#### WORK ITEM
Instruction for the data below: set down exactly the lines from the line with "Answer. The section" to the line with "B–N (1.55 Å): the", inclusive, and no others.

#### RECORD EXCERPTS
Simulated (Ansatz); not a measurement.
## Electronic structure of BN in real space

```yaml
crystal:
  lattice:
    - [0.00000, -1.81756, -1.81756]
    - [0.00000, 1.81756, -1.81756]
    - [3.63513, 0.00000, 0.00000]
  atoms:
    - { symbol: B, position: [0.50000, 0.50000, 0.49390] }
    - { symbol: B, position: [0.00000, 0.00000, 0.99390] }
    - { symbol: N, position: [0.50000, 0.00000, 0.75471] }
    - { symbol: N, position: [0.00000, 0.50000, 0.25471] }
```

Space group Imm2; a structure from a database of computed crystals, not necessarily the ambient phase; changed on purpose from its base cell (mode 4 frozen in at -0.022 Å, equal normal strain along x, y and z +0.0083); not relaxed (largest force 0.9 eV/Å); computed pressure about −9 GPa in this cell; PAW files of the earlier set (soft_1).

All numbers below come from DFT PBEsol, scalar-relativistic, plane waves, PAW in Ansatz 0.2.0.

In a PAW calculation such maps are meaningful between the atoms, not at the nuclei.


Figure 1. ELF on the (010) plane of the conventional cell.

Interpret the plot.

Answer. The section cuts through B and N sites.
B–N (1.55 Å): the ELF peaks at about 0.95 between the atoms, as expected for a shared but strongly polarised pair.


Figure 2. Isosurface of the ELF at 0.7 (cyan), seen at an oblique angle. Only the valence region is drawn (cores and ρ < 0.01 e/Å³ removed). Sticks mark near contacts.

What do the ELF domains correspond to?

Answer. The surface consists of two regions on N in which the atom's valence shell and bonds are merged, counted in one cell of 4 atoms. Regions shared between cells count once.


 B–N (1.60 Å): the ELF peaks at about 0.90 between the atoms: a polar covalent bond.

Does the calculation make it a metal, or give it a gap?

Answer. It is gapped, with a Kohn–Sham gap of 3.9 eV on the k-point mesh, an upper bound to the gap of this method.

#### TASK SOLUTION
Answer. The section cuts through B and N sites.
B–N (1.55 Å): the ELF peaks at about 0.95 between the atoms, as expected for a shared but strongly polarised pair.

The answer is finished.